□ □ □

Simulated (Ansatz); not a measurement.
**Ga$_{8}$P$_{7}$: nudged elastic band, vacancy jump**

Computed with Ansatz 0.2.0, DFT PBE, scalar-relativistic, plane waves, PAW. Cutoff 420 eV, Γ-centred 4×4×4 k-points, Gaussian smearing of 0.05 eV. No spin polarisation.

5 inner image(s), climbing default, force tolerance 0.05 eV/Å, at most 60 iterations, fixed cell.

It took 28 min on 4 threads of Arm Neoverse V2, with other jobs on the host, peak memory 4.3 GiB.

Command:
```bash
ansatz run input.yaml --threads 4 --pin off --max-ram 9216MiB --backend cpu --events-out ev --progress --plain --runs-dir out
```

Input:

□ □ □

Could you repeat exactly the lines in the listing above from the one with "Computed with Ansatz" down to the one with "5 inner image(s), climbing"? Include both of those lines.

Computed with Ansatz 0.2.0, DFT PBE, scalar-relativistic, plane waves, PAW. Cutoff 420 eV, Γ-centred 4×4×4 k-points, Gaussian smearing of 0.05 eV. No spin polarisation.

5 inner image(s), climbing default, force tolerance 0.05 eV/Å, at most 60 iterations, fixed cell.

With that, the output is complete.